ASSIGNED TASK ▸
The answer must be every entry, retyped without a single difference.

PROVIDED MATERIAL ▸

>>>>

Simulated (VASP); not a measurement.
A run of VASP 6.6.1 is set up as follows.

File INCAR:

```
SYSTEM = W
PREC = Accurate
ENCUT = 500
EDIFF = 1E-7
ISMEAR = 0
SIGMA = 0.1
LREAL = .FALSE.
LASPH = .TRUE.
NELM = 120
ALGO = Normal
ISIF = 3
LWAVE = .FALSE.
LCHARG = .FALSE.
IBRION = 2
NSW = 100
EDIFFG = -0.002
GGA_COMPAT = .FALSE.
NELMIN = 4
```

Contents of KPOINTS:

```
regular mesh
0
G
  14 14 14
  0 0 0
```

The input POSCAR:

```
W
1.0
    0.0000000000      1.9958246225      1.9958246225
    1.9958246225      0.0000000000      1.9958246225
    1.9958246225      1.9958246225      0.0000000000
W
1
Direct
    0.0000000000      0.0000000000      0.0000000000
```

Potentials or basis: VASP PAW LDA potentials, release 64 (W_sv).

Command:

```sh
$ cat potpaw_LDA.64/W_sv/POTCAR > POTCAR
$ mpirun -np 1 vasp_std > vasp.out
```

<<<<

TASK RESULT ▸
Simulated (VASP); not a measurement.
A run of VASP 6.6.1 is set up as follows.

File INCAR:

```
SYSTEM = W
PREC = Accurate
ENCUT = 500
EDIFF = 1E-7
ISMEAR = 0
SIGMA = 0.1
LREAL = .FALSE.
LASPH = .TRUE.
NELM = 120
ALGO = Normal
ISIF = 3
LWAVE = .FALSE.
LCHARG = .FALSE.
IBRION = 2
NSW = 100
EDIFFG = -0.002
GGA_COMPAT = .FALSE.
NELMIN = 4
```

Contents of KPOINTS:

```
regular mesh
0
G
  14 14 14
  0 0 0
```

The input POSCAR:

```
W
1.0
    0.0000000000      1.9958246225      1.9958246225
    1.9958246225      0.0000000000      1.9958246225
    1.9958246225      1.9958246225      0.0000000000
W
1
Direct
    0.0000000000      0.0000000000      0.0000000000
```

Potentials or basis: VASP PAW LDA potentials, release 64 (W_sv).

Command:

```sh
$ cat potpaw_LDA.64/W_sv/POTCAR > POTCAR
$ mpirun -np 1 vasp_std > vasp.out
```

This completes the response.